Starting at the first line, reproduce the listing below in full, exactly as given.

□ □ □ □
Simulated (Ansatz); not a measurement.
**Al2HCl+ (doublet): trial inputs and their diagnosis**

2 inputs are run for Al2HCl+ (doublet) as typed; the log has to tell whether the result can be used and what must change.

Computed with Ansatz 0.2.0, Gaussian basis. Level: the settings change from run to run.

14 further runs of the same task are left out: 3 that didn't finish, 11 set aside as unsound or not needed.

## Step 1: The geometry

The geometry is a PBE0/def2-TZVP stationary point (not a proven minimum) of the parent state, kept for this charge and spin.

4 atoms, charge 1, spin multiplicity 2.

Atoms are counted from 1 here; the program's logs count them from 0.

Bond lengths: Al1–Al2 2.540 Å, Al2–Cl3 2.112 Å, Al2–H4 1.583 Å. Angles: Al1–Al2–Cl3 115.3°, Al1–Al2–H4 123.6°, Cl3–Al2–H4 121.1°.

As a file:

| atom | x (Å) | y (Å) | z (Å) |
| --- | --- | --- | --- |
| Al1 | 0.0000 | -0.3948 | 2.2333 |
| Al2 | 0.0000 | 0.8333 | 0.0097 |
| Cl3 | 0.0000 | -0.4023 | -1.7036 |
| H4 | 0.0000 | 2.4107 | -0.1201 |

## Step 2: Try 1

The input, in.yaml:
□ □ □ □

• Answer section:
Simulated (Ansatz); not a measurement.
**Al2HCl+ (doublet): trial inputs and their diagnosis**

2 inputs are run for Al2HCl+ (doublet) as typed; the log has to tell whether the result can be used and what must change.

Computed with Ansatz 0.2.0, Gaussian basis. Level: the settings change from run to run.

14 further runs of the same task are left out: 3 that didn't finish, 11 set aside as unsound or not needed.

## Step 1: The geometry

The geometry is a PBE0/def2-TZVP stationary point (not a proven minimum) of the parent state, kept for this charge and spin.

4 atoms, charge 1, spin multiplicity 2.

Atoms are counted from 1 here; the program's logs count them from 0.

Bond lengths: Al1–Al2 2.540 Å, Al2–Cl3 2.112 Å, Al2–H4 1.583 Å. Angles: Al1–Al2–Cl3 115.3°, Al1–Al2–H4 123.6°, Cl3–Al2–H4 121.1°.

As a file:

| atom | x (Å) | y (Å) | z (Å) |
| --- | --- | --- | --- |
| Al1 | 0.0000 | -0.3948 | 2.2333 |
| Al2 | 0.0000 | 0.8333 | 0.0097 |
| Cl3 | 0.0000 | -0.4023 | -1.7036 |
| H4 | 0.0000 | 2.4107 | -0.1201 |

## Step 2: Try 1

The input, in.yaml:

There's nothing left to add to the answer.